**WORK TASK**: Write the records out again, precisely as they stand.

**SUPPLIED ENTRIES**:
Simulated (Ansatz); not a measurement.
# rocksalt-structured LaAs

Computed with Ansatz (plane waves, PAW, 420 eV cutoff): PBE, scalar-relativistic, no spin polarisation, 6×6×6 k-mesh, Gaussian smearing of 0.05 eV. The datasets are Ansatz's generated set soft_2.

**RESPONSE AREA**:
Simulated (Ansatz); not a measurement.
# rocksalt-structured LaAs

Computed with Ansatz (plane waves, PAW, 420 eV cutoff): PBE, scalar-relativistic, no spin polarisation, 6×6×6 k-mesh, Gaussian smearing of 0.05 eV. The datasets are Ansatz's generated set soft_2.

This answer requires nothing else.